**Brief**
Stop after the line that contains "tblite 0.8.0 and"; until then, restate each line of the entries word for word from the very first.

Recorded information Start Marker
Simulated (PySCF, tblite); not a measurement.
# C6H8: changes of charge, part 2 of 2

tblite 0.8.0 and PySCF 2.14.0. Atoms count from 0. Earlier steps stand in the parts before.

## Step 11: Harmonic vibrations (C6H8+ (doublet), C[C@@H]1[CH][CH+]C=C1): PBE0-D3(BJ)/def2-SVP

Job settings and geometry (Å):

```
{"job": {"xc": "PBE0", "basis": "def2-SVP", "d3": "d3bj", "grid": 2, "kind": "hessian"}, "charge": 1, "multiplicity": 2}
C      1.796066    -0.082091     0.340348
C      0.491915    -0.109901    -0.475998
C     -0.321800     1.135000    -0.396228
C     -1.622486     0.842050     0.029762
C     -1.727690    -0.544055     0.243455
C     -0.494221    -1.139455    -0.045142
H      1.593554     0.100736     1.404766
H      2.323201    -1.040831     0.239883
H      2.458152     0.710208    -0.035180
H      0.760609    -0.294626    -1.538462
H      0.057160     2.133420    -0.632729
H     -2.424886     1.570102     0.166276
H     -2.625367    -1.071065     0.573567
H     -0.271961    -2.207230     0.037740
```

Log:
Recorded information End Marker

**Task solution**
Simulated (PySCF, tblite); not a measurement.
# C6H8: changes of charge, part 2 of 2

tblite 0.8.0 and PySCF 2.14.0. Atoms count from 0. Earlier steps stand in the parts before.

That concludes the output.